**Exercise:** Print every record exactly, with nothing added or left out.

**Records shown:**
►

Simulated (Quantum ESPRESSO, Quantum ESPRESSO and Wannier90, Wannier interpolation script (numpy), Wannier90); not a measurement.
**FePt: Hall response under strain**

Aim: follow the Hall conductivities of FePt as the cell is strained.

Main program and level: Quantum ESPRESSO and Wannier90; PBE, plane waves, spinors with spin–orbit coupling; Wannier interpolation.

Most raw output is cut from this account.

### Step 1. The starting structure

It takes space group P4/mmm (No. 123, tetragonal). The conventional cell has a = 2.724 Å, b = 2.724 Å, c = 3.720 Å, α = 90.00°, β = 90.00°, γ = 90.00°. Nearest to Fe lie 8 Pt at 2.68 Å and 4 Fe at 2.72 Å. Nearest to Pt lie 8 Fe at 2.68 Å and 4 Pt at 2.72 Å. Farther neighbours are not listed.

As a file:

◄

**Exercise response:**
Simulated (Quantum ESPRESSO, Quantum ESPRESSO and Wannier90, Wannier interpolation script (numpy), Wannier90); not a measurement.
**FePt: Hall response under strain**

Aim: follow the Hall conductivities of FePt as the cell is strained.

Main program and level: Quantum ESPRESSO and Wannier90; PBE, plane waves, spinors with spin–orbit coupling; Wannier interpolation.

Most raw output is cut from this account.

### Step 1. The starting structure

It takes space group P4/mmm (No. 123, tetragonal). The conventional cell has a = 2.724 Å, b = 2.724 Å, c = 3.720 Å, α = 90.00°, β = 90.00°, γ = 90.00°. Nearest to Fe lie 8 Pt at 2.68 Å and 4 Fe at 2.72 Å. Nearest to Pt lie 8 Fe at 2.68 Å and 4 Pt at 2.72 Å. Farther neighbours are not listed.

As a file:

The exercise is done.